→ REQUIRED ACTION
Everything in the listing must be repeated word for word.

→ SOURCE DATA
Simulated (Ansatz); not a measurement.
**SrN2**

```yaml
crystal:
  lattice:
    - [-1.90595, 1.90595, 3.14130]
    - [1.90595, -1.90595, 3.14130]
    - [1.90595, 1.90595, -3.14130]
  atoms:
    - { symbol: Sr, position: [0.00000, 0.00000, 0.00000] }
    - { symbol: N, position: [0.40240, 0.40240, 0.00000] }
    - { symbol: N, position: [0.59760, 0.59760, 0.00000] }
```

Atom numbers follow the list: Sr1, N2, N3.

→ RESPONSE
Simulated (Ansatz); not a measurement.
**SrN2**

```yaml
crystal:
  lattice:
    - [-1.90595, 1.90595, 3.14130]
    - [1.90595, -1.90595, 3.14130]
    - [1.90595, 1.90595, -3.14130]
  atoms:
    - { symbol: Sr, position: [0.00000, 0.00000, 0.00000] }
    - { symbol: N, position: [0.40240, 0.40240, 0.00000] }
    - { symbol: N, position: [0.59760, 0.59760, 0.00000] }
```

Atom numbers follow the list: Sr1, N2, N3.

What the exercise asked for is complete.